▬▬▬▬▬▬▬▬▬▬
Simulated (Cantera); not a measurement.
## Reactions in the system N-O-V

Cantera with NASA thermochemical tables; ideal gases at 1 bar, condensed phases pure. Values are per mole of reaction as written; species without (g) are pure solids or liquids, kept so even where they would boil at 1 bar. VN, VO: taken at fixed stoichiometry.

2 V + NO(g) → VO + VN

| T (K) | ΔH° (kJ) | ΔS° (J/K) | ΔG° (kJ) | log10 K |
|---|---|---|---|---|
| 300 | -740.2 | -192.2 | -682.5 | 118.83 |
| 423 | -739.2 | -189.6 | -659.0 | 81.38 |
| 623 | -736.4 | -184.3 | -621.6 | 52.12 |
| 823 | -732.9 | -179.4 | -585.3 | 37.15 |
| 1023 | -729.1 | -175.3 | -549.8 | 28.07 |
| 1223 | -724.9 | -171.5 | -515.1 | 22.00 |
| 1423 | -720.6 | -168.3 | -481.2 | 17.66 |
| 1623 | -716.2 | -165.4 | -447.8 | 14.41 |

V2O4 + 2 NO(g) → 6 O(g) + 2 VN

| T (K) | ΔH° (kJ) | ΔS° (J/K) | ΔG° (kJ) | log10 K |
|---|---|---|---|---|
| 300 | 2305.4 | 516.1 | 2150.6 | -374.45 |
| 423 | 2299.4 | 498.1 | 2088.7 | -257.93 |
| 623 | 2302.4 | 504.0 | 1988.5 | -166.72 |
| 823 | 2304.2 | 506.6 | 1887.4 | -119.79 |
▬▬▬▬▬▬▬▬▬▬

**WORK ORDER**
All of the material above should be repeated exactly.

**EXERCISE RESULT**
Simulated (Cantera); not a measurement.
## Reactions in the system N-O-V

Cantera with NASA thermochemical tables; ideal gases at 1 bar, condensed phases pure. Values are per mole of reaction as written; species without (g) are pure solids or liquids, kept so even where they would boil at 1 bar. VN, VO: taken at fixed stoichiometry.

2 V + NO(g) → VO + VN

| T (K) | ΔH° (kJ) | ΔS° (J/K) | ΔG° (kJ) | log10 K |
|---|---|---|---|---|
| 300 | -740.2 | -192.2 | -682.5 | 118.83 |
| 423 | -739.2 | -189.6 | -659.0 | 81.38 |
| 623 | -736.4 | -184.3 | -621.6 | 52.12 |
| 823 | -732.9 | -179.4 | -585.3 | 37.15 |
| 1023 | -729.1 | -175.3 | -549.8 | 28.07 |
| 1223 | -724.9 | -171.5 | -515.1 | 22.00 |
| 1423 | -720.6 | -168.3 | -481.2 | 17.66 |
| 1623 | -716.2 | -165.4 | -447.8 | 14.41 |

V2O4 + 2 NO(g) → 6 O(g) + 2 VN

| T (K) | ΔH° (kJ) | ΔS° (J/K) | ΔG° (kJ) | log10 K |
|---|---|---|---|---|
| 300 | 2305.4 | 516.1 | 2150.6 | -374.45 |
| 423 | 2299.4 | 498.1 | 2088.7 | -257.93 |
| 623 | 2302.4 | 504.0 | 1988.5 | -166.72 |
| 823 | 2304.2 | 506.6 | 1887.4 | -119.79 |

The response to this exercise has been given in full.